##### Records shown #####

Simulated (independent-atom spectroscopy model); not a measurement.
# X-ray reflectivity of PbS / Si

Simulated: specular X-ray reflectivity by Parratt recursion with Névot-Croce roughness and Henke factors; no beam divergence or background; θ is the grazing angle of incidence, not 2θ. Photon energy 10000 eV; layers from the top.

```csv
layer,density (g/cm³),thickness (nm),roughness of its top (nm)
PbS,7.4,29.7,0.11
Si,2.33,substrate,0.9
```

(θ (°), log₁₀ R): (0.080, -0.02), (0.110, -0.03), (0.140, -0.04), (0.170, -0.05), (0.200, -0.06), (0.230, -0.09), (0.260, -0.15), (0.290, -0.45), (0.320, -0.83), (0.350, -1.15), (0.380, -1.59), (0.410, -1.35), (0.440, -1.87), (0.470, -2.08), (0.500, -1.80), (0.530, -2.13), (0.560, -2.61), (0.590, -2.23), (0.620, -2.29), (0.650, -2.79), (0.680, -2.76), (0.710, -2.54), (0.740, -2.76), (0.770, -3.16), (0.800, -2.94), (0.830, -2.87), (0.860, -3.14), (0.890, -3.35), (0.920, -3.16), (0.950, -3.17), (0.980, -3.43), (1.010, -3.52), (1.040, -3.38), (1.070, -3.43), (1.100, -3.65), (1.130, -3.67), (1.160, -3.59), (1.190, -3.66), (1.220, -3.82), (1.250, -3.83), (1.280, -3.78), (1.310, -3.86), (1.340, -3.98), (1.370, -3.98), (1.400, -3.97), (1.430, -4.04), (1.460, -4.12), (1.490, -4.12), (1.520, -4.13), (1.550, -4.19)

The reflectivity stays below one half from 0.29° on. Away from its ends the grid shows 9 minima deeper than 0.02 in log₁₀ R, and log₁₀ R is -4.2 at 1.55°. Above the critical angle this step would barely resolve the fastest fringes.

#####

**Work request:** Taking the lines above, repeat exactly those from the line that contains "# X-ray reflectivity of PbS / Si" through the line that contains "(θ (°), log₁₀", and both of those lines as well. Include nothing else.

**Expected answer:**
# X-ray reflectivity of PbS / Si

Simulated: specular X-ray reflectivity by Parratt recursion with Névot-Croce roughness and Henke factors; no beam divergence or background; θ is the grazing angle of incidence, not 2θ. Photon energy 10000 eV; layers from the top.

```csv
layer,density (g/cm³),thickness (nm),roughness of its top (nm)
PbS,7.4,29.7,0.11
Si,2.33,substrate,0.9
```

(θ (°), log₁₀ R): (0.080, -0.02), (0.110, -0.03), (0.140, -0.04), (0.170, -0.05), (0.200, -0.06), (0.230, -0.09), (0.260, -0.15), (0.290, -0.45), (0.320, -0.83), (0.350, -1.15), (0.380, -1.59), (0.410, -1.35), (0.440, -1.87), (0.470, -2.08), (0.500, -1.80), (0.530, -2.13), (0.560, -2.61), (0.590, -2.23), (0.620, -2.29), (0.650, -2.79), (0.680, -2.76), (0.710, -2.54), (0.740, -2.76), (0.770, -3.16), (0.800, -2.94), (0.830, -2.87), (0.860, -3.14), (0.890, -3.35), (0.920, -3.16), (0.950, -3.17), (0.980, -3.43), (1.010, -3.52), (1.040, -3.38), (1.070, -3.43), (1.100, -3.65), (1.130, -3.67), (1.160, -3.59), (1.190, -3.66), (1.220, -3.82), (1.250, -3.83), (1.280, -3.78), (1.310, -3.86), (1.340, -3.98), (1.370, -3.98), (1.400, -3.97), (1.430, -4.04), (1.460, -4.12), (1.490, -4.12), (1.520, -4.13), (1.550, -4.19)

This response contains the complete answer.